+++ Dataset records +++
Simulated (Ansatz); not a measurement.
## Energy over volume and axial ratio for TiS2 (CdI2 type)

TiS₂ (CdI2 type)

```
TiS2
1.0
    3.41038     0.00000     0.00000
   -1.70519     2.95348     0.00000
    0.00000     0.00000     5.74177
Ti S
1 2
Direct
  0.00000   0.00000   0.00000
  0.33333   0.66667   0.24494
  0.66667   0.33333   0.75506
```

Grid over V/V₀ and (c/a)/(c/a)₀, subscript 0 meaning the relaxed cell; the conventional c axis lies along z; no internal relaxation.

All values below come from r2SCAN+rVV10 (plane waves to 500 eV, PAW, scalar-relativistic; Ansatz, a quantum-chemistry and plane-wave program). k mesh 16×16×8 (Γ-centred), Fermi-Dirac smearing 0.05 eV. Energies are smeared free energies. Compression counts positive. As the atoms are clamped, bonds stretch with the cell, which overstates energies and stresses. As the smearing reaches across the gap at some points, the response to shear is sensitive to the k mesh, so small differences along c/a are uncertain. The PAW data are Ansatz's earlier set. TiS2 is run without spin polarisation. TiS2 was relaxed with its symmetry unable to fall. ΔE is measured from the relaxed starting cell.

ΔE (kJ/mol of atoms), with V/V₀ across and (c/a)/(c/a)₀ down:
+++

Work instruction:
An exact restatement of the data is required.

Response box:
Simulated (Ansatz); not a measurement.
## Energy over volume and axial ratio for TiS2 (CdI2 type)

TiS₂ (CdI2 type)

```
TiS2
1.0
    3.41038     0.00000     0.00000
   -1.70519     2.95348     0.00000
    0.00000     0.00000     5.74177
Ti S
1 2
Direct
  0.00000   0.00000   0.00000
  0.33333   0.66667   0.24494
  0.66667   0.33333   0.75506
```

Grid over V/V₀ and (c/a)/(c/a)₀, subscript 0 meaning the relaxed cell; the conventional c axis lies along z; no internal relaxation.

All values below come from r2SCAN+rVV10 (plane waves to 500 eV, PAW, scalar-relativistic; Ansatz, a quantum-chemistry and plane-wave program). k mesh 16×16×8 (Γ-centred), Fermi-Dirac smearing 0.05 eV. Energies are smeared free energies. Compression counts positive. As the atoms are clamped, bonds stretch with the cell, which overstates energies and stresses. As the smearing reaches across the gap at some points, the response to shear is sensitive to the k mesh, so small differences along c/a are uncertain. The PAW data are Ansatz's earlier set. TiS2 is run without spin polarisation. TiS2 was relaxed with its symmetry unable to fall. ΔE is measured from the relaxed starting cell.

ΔE (kJ/mol of atoms), with V/V₀ across and (c/a)/(c/a)₀ down:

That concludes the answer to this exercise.